• _TASK ITEM_
Print the records below from the first line through the line containing "Potentials or basis: VASP", both included, word for word.

○ ○ ○ ○

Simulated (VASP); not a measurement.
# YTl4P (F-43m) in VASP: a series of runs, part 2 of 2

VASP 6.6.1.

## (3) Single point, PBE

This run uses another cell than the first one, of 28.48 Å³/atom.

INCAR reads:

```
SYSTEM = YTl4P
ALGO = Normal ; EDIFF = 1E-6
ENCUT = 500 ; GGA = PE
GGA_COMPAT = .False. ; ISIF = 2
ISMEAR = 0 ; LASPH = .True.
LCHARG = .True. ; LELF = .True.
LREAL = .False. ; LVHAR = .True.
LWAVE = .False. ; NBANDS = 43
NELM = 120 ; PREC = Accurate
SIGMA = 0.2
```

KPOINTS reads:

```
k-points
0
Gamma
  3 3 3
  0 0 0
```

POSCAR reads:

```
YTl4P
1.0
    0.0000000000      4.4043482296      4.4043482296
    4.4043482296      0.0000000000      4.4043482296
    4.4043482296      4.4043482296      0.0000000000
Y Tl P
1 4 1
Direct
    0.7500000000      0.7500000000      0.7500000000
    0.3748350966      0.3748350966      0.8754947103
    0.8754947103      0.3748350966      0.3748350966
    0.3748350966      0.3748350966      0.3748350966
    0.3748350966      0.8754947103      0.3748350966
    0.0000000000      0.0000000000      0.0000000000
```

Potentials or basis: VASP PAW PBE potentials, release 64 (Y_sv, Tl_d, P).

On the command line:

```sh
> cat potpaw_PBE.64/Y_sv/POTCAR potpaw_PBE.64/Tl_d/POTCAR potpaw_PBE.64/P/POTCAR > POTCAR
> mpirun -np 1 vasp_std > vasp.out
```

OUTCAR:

○ ○ ○ ○

• _EXERCISE RESPONSE_
Simulated (VASP); not a measurement.
# YTl4P (F-43m) in VASP: a series of runs, part 2 of 2

VASP 6.6.1.

## (3) Single point, PBE

This run uses another cell than the first one, of 28.48 Å³/atom.

INCAR reads:

```
SYSTEM = YTl4P
ALGO = Normal ; EDIFF = 1E-6
ENCUT = 500 ; GGA = PE
GGA_COMPAT = .False. ; ISIF = 2
ISMEAR = 0 ; LASPH = .True.
LCHARG = .True. ; LELF = .True.
LREAL = .False. ; LVHAR = .True.
LWAVE = .False. ; NBANDS = 43
NELM = 120 ; PREC = Accurate
SIGMA = 0.2
```

KPOINTS reads:

```
k-points
0
Gamma
  3 3 3
  0 0 0
```

POSCAR reads:

```
YTl4P
1.0
    0.0000000000      4.4043482296      4.4043482296
    4.4043482296      0.0000000000      4.4043482296
    4.4043482296      4.4043482296      0.0000000000
Y Tl P
1 4 1
Direct
    0.7500000000      0.7500000000      0.7500000000
    0.3748350966      0.3748350966      0.8754947103
    0.8754947103      0.3748350966      0.3748350966
    0.3748350966      0.3748350966      0.3748350966
    0.3748350966      0.8754947103      0.3748350966
    0.0000000000      0.0000000000      0.0000000000
```

Potentials or basis: VASP PAW PBE potentials, release 64 (Y_sv, Tl_d, P).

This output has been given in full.